WORK REQUEST: Retype the material exactly, ending with the line containing "Describe the path.".

□ □ □ □ □ □ □

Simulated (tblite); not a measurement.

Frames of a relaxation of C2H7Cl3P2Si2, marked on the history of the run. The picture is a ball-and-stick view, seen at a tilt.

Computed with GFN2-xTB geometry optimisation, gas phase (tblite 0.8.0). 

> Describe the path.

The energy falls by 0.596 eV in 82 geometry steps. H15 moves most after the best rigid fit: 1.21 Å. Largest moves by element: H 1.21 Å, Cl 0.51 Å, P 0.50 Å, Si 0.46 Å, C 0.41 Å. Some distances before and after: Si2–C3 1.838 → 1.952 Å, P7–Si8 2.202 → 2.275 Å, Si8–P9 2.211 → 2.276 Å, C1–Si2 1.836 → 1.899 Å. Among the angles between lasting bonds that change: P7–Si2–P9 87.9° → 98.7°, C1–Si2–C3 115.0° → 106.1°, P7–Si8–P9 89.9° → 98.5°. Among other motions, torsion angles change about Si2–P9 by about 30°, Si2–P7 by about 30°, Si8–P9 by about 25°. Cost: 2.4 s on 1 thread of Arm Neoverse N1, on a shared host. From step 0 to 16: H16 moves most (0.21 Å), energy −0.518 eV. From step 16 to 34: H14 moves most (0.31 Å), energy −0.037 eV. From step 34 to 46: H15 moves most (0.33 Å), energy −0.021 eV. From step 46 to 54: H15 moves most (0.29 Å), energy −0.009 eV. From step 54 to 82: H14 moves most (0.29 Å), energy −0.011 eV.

□ □ □ □ □ □ □

RESULT:
Simulated (tblite); not a measurement.

Frames of a relaxation of C2H7Cl3P2Si2, marked on the history of the run. The picture is a ball-and-stick view, seen at a tilt.

Computed with GFN2-xTB geometry optimisation, gas phase (tblite 0.8.0). 

> Describe the path.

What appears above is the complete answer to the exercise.